▶ [Supplied data]:
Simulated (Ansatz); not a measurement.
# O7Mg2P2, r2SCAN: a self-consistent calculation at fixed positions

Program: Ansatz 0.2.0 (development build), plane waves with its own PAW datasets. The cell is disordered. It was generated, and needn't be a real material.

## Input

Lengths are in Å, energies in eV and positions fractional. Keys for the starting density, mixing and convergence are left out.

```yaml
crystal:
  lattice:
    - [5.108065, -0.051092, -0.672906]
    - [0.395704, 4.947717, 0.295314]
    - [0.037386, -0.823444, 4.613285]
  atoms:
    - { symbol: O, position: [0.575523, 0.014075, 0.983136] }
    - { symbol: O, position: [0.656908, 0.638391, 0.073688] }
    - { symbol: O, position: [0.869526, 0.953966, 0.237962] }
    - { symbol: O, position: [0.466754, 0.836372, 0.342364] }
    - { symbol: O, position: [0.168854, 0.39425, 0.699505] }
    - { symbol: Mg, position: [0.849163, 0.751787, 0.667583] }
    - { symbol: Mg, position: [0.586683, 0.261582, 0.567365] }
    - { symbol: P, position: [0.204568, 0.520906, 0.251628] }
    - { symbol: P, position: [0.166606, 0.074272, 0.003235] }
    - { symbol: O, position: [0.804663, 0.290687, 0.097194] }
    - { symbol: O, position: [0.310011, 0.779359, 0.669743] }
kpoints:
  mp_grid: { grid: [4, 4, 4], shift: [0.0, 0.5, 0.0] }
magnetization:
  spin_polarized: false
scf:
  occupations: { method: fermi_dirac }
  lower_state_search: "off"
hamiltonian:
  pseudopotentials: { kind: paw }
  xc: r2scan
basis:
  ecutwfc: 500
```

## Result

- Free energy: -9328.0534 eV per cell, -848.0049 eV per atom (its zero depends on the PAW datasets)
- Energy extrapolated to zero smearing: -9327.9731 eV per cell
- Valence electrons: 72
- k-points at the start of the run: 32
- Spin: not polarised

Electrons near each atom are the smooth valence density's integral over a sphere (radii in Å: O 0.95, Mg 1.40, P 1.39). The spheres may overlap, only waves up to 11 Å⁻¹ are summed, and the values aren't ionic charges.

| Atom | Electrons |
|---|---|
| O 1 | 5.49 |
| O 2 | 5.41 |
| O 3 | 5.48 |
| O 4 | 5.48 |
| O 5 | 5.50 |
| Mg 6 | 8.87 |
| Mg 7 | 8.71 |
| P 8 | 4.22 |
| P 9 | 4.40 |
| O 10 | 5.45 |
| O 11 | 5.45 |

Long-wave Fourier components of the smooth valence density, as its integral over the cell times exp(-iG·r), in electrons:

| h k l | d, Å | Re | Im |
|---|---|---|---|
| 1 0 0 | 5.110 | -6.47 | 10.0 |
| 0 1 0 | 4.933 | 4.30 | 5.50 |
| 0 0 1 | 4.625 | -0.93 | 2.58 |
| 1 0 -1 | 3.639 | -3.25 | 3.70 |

▶ [Work item]:
From the beginning of the listing above down to the line with "- Spin: not polarised", every line should be restated exactly.

▶ [Answer section]:
Simulated (Ansatz); not a measurement.
# O7Mg2P2, r2SCAN: a self-consistent calculation at fixed positions

Program: Ansatz 0.2.0 (development build), plane waves with its own PAW datasets. The cell is disordered. It was generated, and needn't be a real material.

## Input

Lengths are in Å, energies in eV and positions fractional. Keys for the starting density, mixing and convergence are left out.

```yaml
crystal:
  lattice:
    - [5.108065, -0.051092, -0.672906]
    - [0.395704, 4.947717, 0.295314]
    - [0.037386, -0.823444, 4.613285]
  atoms:
    - { symbol: O, position: [0.575523, 0.014075, 0.983136] }
    - { symbol: O, position: [0.656908, 0.638391, 0.073688] }
    - { symbol: O, position: [0.869526, 0.953966, 0.237962] }
    - { symbol: O, position: [0.466754, 0.836372, 0.342364] }
    - { symbol: O, position: [0.168854, 0.39425, 0.699505] }
    - { symbol: Mg, position: [0.849163, 0.751787, 0.667583] }
    - { symbol: Mg, position: [0.586683, 0.261582, 0.567365] }
    - { symbol: P, position: [0.204568, 0.520906, 0.251628] }
    - { symbol: P, position: [0.166606, 0.074272, 0.003235] }
    - { symbol: O, position: [0.804663, 0.290687, 0.097194] }
    - { symbol: O, position: [0.310011, 0.779359, 0.669743] }
kpoints:
  mp_grid: { grid: [4, 4, 4], shift: [0.0, 0.5, 0.0] }
magnetization:
  spin_polarized: false
scf:
  occupations: { method: fermi_dirac }
  lower_state_search: "off"
hamiltonian:
  pseudopotentials: { kind: paw }
  xc: r2scan
basis:
  ecutwfc: 500
```

## Result

- Free energy: -9328.0534 eV per cell, -848.0049 eV per atom (its zero depends on the PAW datasets)
- Energy extrapolated to zero smearing: -9327.9731 eV per cell
- Valence electrons: 72
- k-points at the start of the run: 32
- Spin: not polarised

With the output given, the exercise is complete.